** Data section follows **

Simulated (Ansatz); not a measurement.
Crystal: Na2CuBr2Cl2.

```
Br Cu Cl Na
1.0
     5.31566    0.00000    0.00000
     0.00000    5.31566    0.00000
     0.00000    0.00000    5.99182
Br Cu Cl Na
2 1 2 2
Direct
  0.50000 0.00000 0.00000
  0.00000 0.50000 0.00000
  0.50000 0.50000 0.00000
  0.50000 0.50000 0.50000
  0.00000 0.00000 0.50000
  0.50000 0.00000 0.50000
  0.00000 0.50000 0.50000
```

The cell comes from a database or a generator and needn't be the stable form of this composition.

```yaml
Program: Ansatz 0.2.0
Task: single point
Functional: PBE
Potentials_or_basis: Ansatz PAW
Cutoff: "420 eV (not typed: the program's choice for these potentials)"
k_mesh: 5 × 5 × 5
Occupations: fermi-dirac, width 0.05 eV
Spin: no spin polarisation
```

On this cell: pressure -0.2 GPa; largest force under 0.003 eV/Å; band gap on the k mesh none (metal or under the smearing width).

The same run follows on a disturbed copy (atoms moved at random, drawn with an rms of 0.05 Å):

** End of Data section **

● **Work task**:
Exactly as they appear, restate all of the entries.

● **Written response**:
Simulated (Ansatz); not a measurement.
Crystal: Na2CuBr2Cl2.

```
Br Cu Cl Na
1.0
     5.31566    0.00000    0.00000
     0.00000    5.31566    0.00000
     0.00000    0.00000    5.99182
Br Cu Cl Na
2 1 2 2
Direct
  0.50000 0.00000 0.00000
  0.00000 0.50000 0.00000
  0.50000 0.50000 0.00000
  0.50000 0.50000 0.50000
  0.00000 0.00000 0.50000
  0.50000 0.00000 0.50000
  0.00000 0.50000 0.50000
```

The cell comes from a database or a generator and needn't be the stable form of this composition.

```yaml
Program: Ansatz 0.2.0
Task: single point
Functional: PBE
Potentials_or_basis: Ansatz PAW
Cutoff: "420 eV (not typed: the program's choice for these potentials)"
k_mesh: 5 × 5 × 5
Occupations: fermi-dirac, width 0.05 eV
Spin: no spin polarisation
```

On this cell: pressure -0.2 GPa; largest force under 0.003 eV/Å; band gap on the k mesh none (metal or under the smearing width).

The same run follows on a disturbed copy (atoms moved at random, drawn with an rms of 0.05 Å):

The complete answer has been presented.